## [Assigned task]
Your answer should restate each line of the data below word for word.

## [Given records]
——————

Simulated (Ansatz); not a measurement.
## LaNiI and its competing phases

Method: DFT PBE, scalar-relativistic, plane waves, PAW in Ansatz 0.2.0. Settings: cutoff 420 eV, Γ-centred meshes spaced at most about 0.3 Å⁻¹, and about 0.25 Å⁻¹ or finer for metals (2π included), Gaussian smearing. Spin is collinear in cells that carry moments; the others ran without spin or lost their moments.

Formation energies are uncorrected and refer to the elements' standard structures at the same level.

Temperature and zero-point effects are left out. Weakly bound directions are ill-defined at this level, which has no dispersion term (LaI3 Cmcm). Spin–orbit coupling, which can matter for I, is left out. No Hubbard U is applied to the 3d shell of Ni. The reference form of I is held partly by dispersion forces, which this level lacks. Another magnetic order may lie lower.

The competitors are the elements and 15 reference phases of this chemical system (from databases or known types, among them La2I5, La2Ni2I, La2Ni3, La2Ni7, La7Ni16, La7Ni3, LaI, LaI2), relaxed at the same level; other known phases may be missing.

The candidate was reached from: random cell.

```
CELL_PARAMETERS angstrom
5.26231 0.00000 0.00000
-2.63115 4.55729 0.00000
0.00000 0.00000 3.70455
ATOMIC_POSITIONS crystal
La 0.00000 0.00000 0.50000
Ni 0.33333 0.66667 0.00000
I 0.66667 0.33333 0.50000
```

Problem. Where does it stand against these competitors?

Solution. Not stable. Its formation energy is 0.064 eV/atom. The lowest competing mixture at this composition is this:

——————

## [Exercise output]
Simulated (Ansatz); not a measurement.
## LaNiI and its competing phases

Method: DFT PBE, scalar-relativistic, plane waves, PAW in Ansatz 0.2.0. Settings: cutoff 420 eV, Γ-centred meshes spaced at most about 0.3 Å⁻¹, and about 0.25 Å⁻¹ or finer for metals (2π included), Gaussian smearing. Spin is collinear in cells that carry moments; the others ran without spin or lost their moments.

Formation energies are uncorrected and refer to the elements' standard structures at the same level.

Temperature and zero-point effects are left out. Weakly bound directions are ill-defined at this level, which has no dispersion term (LaI3 Cmcm). Spin–orbit coupling, which can matter for I, is left out. No Hubbard U is applied to the 3d shell of Ni. The reference form of I is held partly by dispersion forces, which this level lacks. Another magnetic order may lie lower.

The competitors are the elements and 15 reference phases of this chemical system (from databases or known types, among them La2I5, La2Ni2I, La2Ni3, La2Ni7, La7Ni16, La7Ni3, LaI, LaI2), relaxed at the same level; other known phases may be missing.

The candidate was reached from: random cell.

```
CELL_PARAMETERS angstrom
5.26231 0.00000 0.00000
-2.63115 4.55729 0.00000
0.00000 0.00000 3.70455
ATOMIC_POSITIONS crystal
La 0.00000 0.00000 0.50000
Ni 0.33333 0.66667 0.00000
I 0.66667 0.33333 0.50000
```

Problem. Where does it stand against these competitors?

Solution. Not stable. Its formation energy is 0.064 eV/atom. The lowest competing mixture at this composition is this:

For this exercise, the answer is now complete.